■ **Assignment**
Line by line, the entries below are to be reproduced unaltered.

■ **Given data**
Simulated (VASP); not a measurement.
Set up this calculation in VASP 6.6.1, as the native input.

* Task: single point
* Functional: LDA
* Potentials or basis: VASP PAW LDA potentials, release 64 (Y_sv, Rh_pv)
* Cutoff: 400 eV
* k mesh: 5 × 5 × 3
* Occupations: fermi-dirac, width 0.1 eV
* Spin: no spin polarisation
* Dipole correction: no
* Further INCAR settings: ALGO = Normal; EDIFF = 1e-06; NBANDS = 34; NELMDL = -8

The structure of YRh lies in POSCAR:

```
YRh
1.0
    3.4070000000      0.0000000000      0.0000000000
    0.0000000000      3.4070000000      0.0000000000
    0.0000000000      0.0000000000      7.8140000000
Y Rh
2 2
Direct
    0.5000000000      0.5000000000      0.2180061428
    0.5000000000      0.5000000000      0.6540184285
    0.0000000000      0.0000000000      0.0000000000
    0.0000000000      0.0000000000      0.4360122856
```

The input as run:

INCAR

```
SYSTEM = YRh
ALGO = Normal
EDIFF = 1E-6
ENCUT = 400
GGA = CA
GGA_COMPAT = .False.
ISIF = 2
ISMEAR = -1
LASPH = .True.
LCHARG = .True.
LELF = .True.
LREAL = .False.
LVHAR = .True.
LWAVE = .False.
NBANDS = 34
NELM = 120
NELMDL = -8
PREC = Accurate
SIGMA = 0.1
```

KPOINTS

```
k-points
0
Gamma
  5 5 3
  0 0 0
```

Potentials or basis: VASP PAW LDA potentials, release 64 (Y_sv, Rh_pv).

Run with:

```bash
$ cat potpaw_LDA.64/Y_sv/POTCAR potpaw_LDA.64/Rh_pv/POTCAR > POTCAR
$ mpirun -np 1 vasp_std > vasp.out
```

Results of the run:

■ **Reply**
Simulated (VASP); not a measurement.
Set up this calculation in VASP 6.6.1, as the native input.

* Task: single point
* Functional: LDA
* Potentials or basis: VASP PAW LDA potentials, release 64 (Y_sv, Rh_pv)
* Cutoff: 400 eV
* k mesh: 5 × 5 × 3
* Occupations: fermi-dirac, width 0.1 eV
* Spin: no spin polarisation
* Dipole correction: no
* Further INCAR settings: ALGO = Normal; EDIFF = 1e-06; NBANDS = 34; NELMDL = -8

The structure of YRh lies in POSCAR:

```
YRh
1.0
    3.4070000000      0.0000000000      0.0000000000
    0.0000000000      3.4070000000      0.0000000000
    0.0000000000      0.0000000000      7.8140000000
Y Rh
2 2
Direct
    0.5000000000      0.5000000000      0.2180061428
    0.5000000000      0.5000000000      0.6540184285
    0.0000000000      0.0000000000      0.0000000000
    0.0000000000      0.0000000000      0.4360122856
```

The input as run:

INCAR

```
SYSTEM = YRh
ALGO = Normal
EDIFF = 1E-6
ENCUT = 400
GGA = CA
GGA_COMPAT = .False.
ISIF = 2
ISMEAR = -1
LASPH = .True.
LCHARG = .True.
LELF = .True.
LREAL = .False.
LVHAR = .True.
LWAVE = .False.
NBANDS = 34
NELM = 120
NELMDL = -8
PREC = Accurate
SIGMA = 0.1
```

KPOINTS

```
k-points
0
Gamma
  5 5 3
  0 0 0
```

Potentials or basis: VASP PAW LDA potentials, release 64 (Y_sv, Rh_pv).

Run with:

```bash
$ cat potpaw_LDA.64/Y_sv/POTCAR potpaw_LDA.64/Rh_pv/POTCAR > POTCAR
$ mpirun -np 1 vasp_std > vasp.out
```

Results of the run:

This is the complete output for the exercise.